▸ **Dataset content**:
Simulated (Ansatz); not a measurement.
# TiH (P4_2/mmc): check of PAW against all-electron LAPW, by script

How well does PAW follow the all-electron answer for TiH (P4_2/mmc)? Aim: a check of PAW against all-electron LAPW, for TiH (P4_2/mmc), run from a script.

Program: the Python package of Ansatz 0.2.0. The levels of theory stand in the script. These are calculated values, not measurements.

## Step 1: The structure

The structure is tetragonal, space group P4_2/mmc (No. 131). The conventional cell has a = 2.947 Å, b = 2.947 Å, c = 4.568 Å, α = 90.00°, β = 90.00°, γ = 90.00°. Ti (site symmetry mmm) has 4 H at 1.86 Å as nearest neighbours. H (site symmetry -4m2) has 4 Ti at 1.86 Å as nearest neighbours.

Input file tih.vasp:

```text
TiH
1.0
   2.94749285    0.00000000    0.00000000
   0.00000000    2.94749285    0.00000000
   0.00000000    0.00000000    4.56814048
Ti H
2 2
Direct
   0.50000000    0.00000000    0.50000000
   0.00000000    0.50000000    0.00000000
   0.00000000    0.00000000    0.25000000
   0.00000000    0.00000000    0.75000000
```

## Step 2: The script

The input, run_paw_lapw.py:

▸ **Work item**: Copy the data once more. Leave nothing out.

▸ **Answer space**:
Simulated (Ansatz); not a measurement.
# TiH (P4_2/mmc): check of PAW against all-electron LAPW, by script

How well does PAW follow the all-electron answer for TiH (P4_2/mmc)? Aim: a check of PAW against all-electron LAPW, for TiH (P4_2/mmc), run from a script.

Program: the Python package of Ansatz 0.2.0. The levels of theory stand in the script. These are calculated values, not measurements.

## Step 1: The structure

The structure is tetragonal, space group P4_2/mmc (No. 131). The conventional cell has a = 2.947 Å, b = 2.947 Å, c = 4.568 Å, α = 90.00°, β = 90.00°, γ = 90.00°. Ti (site symmetry mmm) has 4 H at 1.86 Å as nearest neighbours. H (site symmetry -4m2) has 4 Ti at 1.86 Å as nearest neighbours.

Input file tih.vasp:

```text
TiH
1.0
   2.94749285    0.00000000    0.00000000
   0.00000000    2.94749285    0.00000000
   0.00000000    0.00000000    4.56814048
Ti H
2 2
Direct
   0.50000000    0.00000000    0.50000000
   0.00000000    0.50000000    0.00000000
   0.00000000    0.00000000    0.25000000
   0.00000000    0.00000000    0.75000000
```

## Step 2: The script

The input, run_paw_lapw.py:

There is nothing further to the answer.